# [WORK TASK]
Write out the whole listing without a single alteration.

# [SUPPLIED DATA]
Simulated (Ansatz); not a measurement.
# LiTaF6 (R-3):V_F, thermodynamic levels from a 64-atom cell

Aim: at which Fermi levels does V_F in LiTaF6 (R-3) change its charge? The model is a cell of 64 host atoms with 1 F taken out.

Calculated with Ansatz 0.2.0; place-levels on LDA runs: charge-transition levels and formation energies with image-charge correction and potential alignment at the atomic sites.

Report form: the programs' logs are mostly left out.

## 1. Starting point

# [TASK OUTPUT]
Simulated (Ansatz); not a measurement.
# LiTaF6 (R-3):V_F, thermodynamic levels from a 64-atom cell

Aim: at which Fermi levels does V_F in LiTaF6 (R-3) change its charge? The model is a cell of 64 host atoms with 1 F taken out.

Calculated with Ansatz 0.2.0; place-levels on LDA runs: charge-transition levels and formation energies with image-charge correction and potential alignment at the atomic sites.

Report form: the programs' logs are mostly left out.

## 1. Starting point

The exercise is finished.